• _REQUIRED ACTION_
Please reproduce the listing in its entirety, exactly as shown.

***** DATASET RECORDS
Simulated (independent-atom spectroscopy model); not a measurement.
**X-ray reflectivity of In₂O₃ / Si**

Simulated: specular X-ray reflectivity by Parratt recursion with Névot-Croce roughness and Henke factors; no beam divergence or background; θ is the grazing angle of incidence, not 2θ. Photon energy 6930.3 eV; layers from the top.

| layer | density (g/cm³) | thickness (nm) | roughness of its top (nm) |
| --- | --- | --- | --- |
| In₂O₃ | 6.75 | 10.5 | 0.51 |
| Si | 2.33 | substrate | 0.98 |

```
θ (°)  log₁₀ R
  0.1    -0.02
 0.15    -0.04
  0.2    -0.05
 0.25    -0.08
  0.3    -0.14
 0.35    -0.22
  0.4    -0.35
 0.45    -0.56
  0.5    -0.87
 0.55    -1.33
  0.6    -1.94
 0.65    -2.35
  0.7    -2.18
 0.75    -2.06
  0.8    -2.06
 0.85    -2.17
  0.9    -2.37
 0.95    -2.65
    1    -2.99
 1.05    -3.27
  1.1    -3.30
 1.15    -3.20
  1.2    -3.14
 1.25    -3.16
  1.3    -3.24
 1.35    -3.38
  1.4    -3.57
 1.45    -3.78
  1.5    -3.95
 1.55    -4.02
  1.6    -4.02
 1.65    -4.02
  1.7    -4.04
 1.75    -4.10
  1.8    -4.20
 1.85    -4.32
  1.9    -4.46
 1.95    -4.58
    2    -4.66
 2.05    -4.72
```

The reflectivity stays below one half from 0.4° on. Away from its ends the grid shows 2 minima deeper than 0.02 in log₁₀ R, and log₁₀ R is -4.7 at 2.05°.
**********

• _EXERCISE OUTPUT_
Simulated (independent-atom spectroscopy model); not a measurement.
**X-ray reflectivity of In₂O₃ / Si**

Simulated: specular X-ray reflectivity by Parratt recursion with Névot-Croce roughness and Henke factors; no beam divergence or background; θ is the grazing angle of incidence, not 2θ. Photon energy 6930.3 eV; layers from the top.

| layer | density (g/cm³) | thickness (nm) | roughness of its top (nm) |
| --- | --- | --- | --- |
| In₂O₃ | 6.75 | 10.5 | 0.51 |
| Si | 2.33 | substrate | 0.98 |

```
θ (°)  log₁₀ R
  0.1    -0.02
 0.15    -0.04
  0.2    -0.05
 0.25    -0.08
  0.3    -0.14
 0.35    -0.22
  0.4    -0.35
 0.45    -0.56
  0.5    -0.87
 0.55    -1.33
  0.6    -1.94
 0.65    -2.35
  0.7    -2.18
 0.75    -2.06
  0.8    -2.06
 0.85    -2.17
  0.9    -2.37
 0.95    -2.65
    1    -2.99
 1.05    -3.27
  1.1    -3.30
 1.15    -3.20
  1.2    -3.14
 1.25    -3.16
  1.3    -3.24
 1.35    -3.38
  1.4    -3.57
 1.45    -3.78
  1.5    -3.95
 1.55    -4.02
  1.6    -4.02
 1.65    -4.02
  1.7    -4.04
 1.75    -4.10
  1.8    -4.20
 1.85    -4.32
  1.9    -4.46
 1.95    -4.58
    2    -4.66
 2.05    -4.72
```

The reflectivity stays below one half from 0.4° on. Away from its ends the grid shows 2 minima deeper than 0.02 in log₁₀ R, and log₁₀ R is -4.7 at 2.05°.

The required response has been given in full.